- **Brief**: The material below contains a line with "How strongly does" and a line with "## Step 1: The structure". Copy exactly those two lines and all lines between them.

- **Provided information**:
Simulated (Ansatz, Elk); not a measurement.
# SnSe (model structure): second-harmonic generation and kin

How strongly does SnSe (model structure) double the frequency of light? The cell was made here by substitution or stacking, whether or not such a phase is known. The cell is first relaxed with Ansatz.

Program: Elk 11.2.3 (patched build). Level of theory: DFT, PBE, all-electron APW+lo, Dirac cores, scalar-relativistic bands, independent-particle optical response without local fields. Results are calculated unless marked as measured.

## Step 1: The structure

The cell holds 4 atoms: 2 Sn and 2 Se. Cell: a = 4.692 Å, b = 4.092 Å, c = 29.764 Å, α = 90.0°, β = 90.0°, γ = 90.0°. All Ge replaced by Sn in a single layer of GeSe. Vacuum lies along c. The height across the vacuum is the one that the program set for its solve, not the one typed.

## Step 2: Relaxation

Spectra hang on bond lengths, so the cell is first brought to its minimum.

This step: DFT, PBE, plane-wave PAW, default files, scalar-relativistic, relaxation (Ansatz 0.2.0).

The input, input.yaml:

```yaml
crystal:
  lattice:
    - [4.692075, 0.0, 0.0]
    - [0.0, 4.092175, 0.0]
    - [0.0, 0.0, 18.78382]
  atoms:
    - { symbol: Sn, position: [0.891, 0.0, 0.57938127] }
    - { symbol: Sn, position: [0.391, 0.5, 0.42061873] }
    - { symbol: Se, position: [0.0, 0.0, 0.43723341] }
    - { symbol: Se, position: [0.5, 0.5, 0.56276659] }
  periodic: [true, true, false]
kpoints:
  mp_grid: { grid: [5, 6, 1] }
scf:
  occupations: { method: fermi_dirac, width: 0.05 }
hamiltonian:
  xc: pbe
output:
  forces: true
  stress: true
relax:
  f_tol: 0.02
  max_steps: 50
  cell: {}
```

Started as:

- **Problem solution**:
How strongly does SnSe (model structure) double the frequency of light? The cell was made here by substitution or stacking, whether or not such a phase is known. The cell is first relaxed with Ansatz.

Program: Elk 11.2.3 (patched build). Level of theory: DFT, PBE, all-electron APW+lo, Dirac cores, scalar-relativistic bands, independent-particle optical response without local fields. Results are calculated unless marked as measured.

## Step 1: The structure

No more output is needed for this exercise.